### Exercise
The line containing "Lengths are in" marks the end; copy exactly all lines from the start of the material up to and including it.

○ ○ ○ ○ ○ ○ ○

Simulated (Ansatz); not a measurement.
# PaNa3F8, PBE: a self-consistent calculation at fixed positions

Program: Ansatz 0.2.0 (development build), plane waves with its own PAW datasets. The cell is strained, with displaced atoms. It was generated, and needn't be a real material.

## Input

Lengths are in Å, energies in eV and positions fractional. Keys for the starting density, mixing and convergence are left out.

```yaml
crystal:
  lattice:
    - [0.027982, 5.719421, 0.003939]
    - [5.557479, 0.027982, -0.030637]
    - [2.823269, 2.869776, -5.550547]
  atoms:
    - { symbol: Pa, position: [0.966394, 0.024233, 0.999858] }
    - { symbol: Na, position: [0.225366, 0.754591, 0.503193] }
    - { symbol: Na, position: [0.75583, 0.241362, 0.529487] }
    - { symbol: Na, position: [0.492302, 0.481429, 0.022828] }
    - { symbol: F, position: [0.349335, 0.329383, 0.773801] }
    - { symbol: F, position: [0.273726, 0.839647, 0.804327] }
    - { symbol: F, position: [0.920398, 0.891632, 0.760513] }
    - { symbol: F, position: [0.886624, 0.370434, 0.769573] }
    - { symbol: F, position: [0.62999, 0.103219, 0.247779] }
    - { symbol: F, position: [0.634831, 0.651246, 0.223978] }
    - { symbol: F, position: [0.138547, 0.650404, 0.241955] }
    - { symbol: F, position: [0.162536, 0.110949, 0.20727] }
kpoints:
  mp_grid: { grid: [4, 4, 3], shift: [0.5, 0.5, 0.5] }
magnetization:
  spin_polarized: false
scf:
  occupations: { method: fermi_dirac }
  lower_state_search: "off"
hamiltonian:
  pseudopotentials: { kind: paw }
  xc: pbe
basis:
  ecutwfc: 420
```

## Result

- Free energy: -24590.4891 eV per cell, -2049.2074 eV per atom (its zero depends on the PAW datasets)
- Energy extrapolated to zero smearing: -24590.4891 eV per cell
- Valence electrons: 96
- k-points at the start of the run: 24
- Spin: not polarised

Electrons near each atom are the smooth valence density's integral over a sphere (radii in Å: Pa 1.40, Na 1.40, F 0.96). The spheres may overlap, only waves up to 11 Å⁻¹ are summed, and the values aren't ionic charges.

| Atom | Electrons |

○ ○ ○ ○ ○ ○ ○

### Solution
Simulated (Ansatz); not a measurement.
# PaNa3F8, PBE: a self-consistent calculation at fixed positions

Program: Ansatz 0.2.0 (development build), plane waves with its own PAW datasets. The cell is strained, with displaced atoms. It was generated, and needn't be a real material.

## Input

Lengths are in Å, energies in eV and positions fractional. Keys for the starting density, mixing and convergence are left out.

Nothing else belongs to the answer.